** Record extracts **
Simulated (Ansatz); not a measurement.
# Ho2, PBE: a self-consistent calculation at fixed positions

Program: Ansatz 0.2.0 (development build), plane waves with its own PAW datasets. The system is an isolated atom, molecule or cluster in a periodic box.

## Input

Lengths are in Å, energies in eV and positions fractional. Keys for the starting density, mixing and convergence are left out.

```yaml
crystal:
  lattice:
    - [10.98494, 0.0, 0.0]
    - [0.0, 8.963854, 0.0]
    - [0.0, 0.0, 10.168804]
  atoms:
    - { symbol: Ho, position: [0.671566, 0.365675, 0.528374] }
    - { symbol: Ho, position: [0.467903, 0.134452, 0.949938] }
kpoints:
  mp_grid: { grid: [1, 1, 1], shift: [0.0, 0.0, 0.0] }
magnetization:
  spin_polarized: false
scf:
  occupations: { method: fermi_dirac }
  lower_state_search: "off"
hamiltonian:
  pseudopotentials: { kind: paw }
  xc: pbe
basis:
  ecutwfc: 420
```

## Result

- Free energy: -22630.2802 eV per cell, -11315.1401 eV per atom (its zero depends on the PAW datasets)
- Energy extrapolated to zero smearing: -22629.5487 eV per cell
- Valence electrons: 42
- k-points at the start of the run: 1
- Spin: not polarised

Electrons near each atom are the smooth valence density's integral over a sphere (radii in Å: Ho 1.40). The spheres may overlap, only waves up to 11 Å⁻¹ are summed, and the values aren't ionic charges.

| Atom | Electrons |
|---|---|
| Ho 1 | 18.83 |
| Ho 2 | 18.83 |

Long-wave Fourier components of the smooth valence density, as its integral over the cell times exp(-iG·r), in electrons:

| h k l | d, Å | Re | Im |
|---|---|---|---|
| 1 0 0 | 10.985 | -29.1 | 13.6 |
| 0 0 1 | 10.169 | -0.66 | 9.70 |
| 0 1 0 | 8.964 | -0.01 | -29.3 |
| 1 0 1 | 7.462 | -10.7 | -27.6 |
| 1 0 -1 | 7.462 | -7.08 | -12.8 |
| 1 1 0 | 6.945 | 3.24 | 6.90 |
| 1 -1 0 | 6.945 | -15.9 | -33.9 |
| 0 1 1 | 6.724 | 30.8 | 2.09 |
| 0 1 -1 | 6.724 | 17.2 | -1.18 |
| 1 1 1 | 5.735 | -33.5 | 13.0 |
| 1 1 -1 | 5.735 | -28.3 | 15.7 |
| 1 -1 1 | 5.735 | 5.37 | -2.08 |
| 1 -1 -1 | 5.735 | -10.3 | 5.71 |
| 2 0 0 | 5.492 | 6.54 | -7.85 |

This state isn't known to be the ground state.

** Action item **
From the entries above, print the lines beginning at the one with "2 | 18.83 |" and stopping after the one with "6.54 | -7.85 |", exactly as written and with nothing else.

** Your solution **
| Ho 2 | 18.83 |

Long-wave Fourier components of the smooth valence density, as its integral over the cell times exp(-iG·r), in electrons:

| h k l | d, Å | Re | Im |
|---|---|---|---|
| 1 0 0 | 10.985 | -29.1 | 13.6 |
| 0 0 1 | 10.169 | -0.66 | 9.70 |
| 0 1 0 | 8.964 | -0.01 | -29.3 |
| 1 0 1 | 7.462 | -10.7 | -27.6 |
| 1 0 -1 | 7.462 | -7.08 | -12.8 |
| 1 1 0 | 6.945 | 3.24 | 6.90 |
| 1 -1 0 | 6.945 | -15.9 | -33.9 |
| 0 1 1 | 6.724 | 30.8 | 2.09 |
| 0 1 -1 | 6.724 | 17.2 | -1.18 |
| 1 1 1 | 5.735 | -33.5 | 13.0 |
| 1 1 -1 | 5.735 | -28.3 | 15.7 |
| 1 -1 1 | 5.735 | 5.37 | -2.08 |
| 1 -1 -1 | 5.735 | -10.3 | 5.71 |
| 2 0 0 | 5.492 | 6.54 | -7.85 |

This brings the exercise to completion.